◆ REQUIRED ACTION
Only the lines from the top of the data through the one with "Functionals compared on" are to be written out, each exactly as it stands.

◆ DATA SUPPLIED
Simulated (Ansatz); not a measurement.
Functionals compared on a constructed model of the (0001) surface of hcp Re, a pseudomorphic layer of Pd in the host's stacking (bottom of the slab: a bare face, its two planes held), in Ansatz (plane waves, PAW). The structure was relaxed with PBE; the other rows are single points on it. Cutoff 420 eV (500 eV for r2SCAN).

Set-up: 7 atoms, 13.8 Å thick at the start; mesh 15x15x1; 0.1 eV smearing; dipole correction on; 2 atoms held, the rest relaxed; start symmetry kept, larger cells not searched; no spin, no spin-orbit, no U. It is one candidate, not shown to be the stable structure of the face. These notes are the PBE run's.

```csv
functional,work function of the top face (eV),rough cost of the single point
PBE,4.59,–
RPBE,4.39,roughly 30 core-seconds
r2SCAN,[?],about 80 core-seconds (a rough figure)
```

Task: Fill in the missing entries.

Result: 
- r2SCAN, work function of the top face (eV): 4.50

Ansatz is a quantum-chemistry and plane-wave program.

◆ RESPONSE BOX
Simulated (Ansatz); not a measurement.
Functionals compared on a constructed model of the (0001) surface of hcp Re, a pseudomorphic layer of Pd in the host's stacking (bottom of the slab: a bare face, its two planes held), in Ansatz (plane waves, PAW). The structure was relaxed with PBE; the other rows are single points on it. Cutoff 420 eV (500 eV for r2SCAN).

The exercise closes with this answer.